(PROVIDED MATERIAL)
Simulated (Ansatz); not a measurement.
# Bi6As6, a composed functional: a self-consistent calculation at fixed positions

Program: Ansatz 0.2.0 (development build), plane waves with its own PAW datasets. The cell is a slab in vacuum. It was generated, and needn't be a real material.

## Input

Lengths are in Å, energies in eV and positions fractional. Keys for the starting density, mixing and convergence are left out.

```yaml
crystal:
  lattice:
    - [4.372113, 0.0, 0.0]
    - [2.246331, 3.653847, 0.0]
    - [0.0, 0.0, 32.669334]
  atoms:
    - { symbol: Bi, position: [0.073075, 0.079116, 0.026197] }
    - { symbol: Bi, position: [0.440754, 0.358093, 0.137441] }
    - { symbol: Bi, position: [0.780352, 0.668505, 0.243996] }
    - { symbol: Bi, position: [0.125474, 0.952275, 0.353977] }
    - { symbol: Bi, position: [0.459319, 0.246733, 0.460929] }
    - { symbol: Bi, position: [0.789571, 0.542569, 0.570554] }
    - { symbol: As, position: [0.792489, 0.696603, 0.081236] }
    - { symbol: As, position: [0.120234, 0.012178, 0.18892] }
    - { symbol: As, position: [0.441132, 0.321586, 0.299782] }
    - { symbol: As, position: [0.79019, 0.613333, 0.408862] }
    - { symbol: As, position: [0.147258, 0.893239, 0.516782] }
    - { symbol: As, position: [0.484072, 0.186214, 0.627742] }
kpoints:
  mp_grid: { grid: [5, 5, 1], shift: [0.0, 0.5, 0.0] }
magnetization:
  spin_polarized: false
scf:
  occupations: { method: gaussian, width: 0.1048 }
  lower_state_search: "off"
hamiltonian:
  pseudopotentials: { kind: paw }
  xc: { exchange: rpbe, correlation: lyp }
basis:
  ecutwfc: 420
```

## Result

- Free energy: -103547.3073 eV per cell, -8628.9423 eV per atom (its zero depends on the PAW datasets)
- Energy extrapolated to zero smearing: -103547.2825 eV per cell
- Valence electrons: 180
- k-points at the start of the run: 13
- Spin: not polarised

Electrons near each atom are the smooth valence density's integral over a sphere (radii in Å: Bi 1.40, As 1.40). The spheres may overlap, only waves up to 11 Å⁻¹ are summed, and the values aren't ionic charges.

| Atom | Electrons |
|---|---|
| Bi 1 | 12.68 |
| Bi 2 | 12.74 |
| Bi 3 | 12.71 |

(ACTION ITEM)
Output each line of the records above exactly, beginning at the first, and stop once the line containing "- k-points at the start of the run: 13" has been output.

(ANSWER SPACE)
Simulated (Ansatz); not a measurement.
# Bi6As6, a composed functional: a self-consistent calculation at fixed positions

Program: Ansatz 0.2.0 (development build), plane waves with its own PAW datasets. The cell is a slab in vacuum. It was generated, and needn't be a real material.

## Input

Lengths are in Å, energies in eV and positions fractional. Keys for the starting density, mixing and convergence are left out.

```yaml
crystal:
  lattice:
    - [4.372113, 0.0, 0.0]
    - [2.246331, 3.653847, 0.0]
    - [0.0, 0.0, 32.669334]
  atoms:
    - { symbol: Bi, position: [0.073075, 0.079116, 0.026197] }
    - { symbol: Bi, position: [0.440754, 0.358093, 0.137441] }
    - { symbol: Bi, position: [0.780352, 0.668505, 0.243996] }
    - { symbol: Bi, position: [0.125474, 0.952275, 0.353977] }
    - { symbol: Bi, position: [0.459319, 0.246733, 0.460929] }
    - { symbol: Bi, position: [0.789571, 0.542569, 0.570554] }
    - { symbol: As, position: [0.792489, 0.696603, 0.081236] }
    - { symbol: As, position: [0.120234, 0.012178, 0.18892] }
    - { symbol: As, position: [0.441132, 0.321586, 0.299782] }
    - { symbol: As, position: [0.79019, 0.613333, 0.408862] }
    - { symbol: As, position: [0.147258, 0.893239, 0.516782] }
    - { symbol: As, position: [0.484072, 0.186214, 0.627742] }
kpoints:
  mp_grid: { grid: [5, 5, 1], shift: [0.0, 0.5, 0.0] }
magnetization:
  spin_polarized: false
scf:
  occupations: { method: gaussian, width: 0.1048 }
  lower_state_search: "off"
hamiltonian:
  pseudopotentials: { kind: paw }
  xc: { exchange: rpbe, correlation: lyp }
basis:
  ecutwfc: 420
```

## Result

- Free energy: -103547.3073 eV per cell, -8628.9423 eV per atom (its zero depends on the PAW datasets)
- Energy extrapolated to zero smearing: -103547.2825 eV per cell
- Valence electrons: 180
- k-points at the start of the run: 13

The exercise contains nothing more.